▶ _REQUIREMENT_: Beginning with the first line below, please repeat the material exactly, ending with the line that includes "Potentials or basis: VASP".

▶ _SOURCE MATERIAL_:
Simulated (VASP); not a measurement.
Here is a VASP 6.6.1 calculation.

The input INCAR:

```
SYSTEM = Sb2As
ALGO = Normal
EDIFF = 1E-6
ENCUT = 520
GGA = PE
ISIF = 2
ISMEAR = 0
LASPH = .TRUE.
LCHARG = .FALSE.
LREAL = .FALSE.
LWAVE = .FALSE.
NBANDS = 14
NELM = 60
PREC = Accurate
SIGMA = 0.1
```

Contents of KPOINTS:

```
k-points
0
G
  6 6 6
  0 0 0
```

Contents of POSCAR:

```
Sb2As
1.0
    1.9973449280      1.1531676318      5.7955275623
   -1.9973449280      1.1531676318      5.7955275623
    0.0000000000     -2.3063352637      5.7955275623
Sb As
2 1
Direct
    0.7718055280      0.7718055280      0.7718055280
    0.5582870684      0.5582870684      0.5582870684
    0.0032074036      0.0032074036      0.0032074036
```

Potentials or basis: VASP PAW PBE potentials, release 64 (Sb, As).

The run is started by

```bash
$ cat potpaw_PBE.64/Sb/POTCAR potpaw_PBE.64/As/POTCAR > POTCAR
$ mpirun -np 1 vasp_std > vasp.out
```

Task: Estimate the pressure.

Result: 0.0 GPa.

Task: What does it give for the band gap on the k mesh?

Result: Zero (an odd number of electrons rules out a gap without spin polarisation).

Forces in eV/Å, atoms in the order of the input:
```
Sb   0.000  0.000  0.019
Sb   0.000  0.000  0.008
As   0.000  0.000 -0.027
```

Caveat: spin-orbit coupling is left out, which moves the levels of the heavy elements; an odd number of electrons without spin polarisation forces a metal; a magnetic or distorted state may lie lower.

▶ _ANSWER BOX_:
Simulated (VASP); not a measurement.
Here is a VASP 6.6.1 calculation.

The input INCAR:

```
SYSTEM = Sb2As
ALGO = Normal
EDIFF = 1E-6
ENCUT = 520
GGA = PE
ISIF = 2
ISMEAR = 0
LASPH = .TRUE.
LCHARG = .FALSE.
LREAL = .FALSE.
LWAVE = .FALSE.
NBANDS = 14
NELM = 60
PREC = Accurate
SIGMA = 0.1
```

Contents of KPOINTS:

```
k-points
0
G
  6 6 6
  0 0 0
```

Contents of POSCAR:

```
Sb2As
1.0
    1.9973449280      1.1531676318      5.7955275623
   -1.9973449280      1.1531676318      5.7955275623
    0.0000000000     -2.3063352637      5.7955275623
Sb As
2 1
Direct
    0.7718055280      0.7718055280      0.7718055280
    0.5582870684      0.5582870684      0.5582870684
    0.0032074036      0.0032074036      0.0032074036
```

Potentials or basis: VASP PAW PBE potentials, release 64 (Sb, As).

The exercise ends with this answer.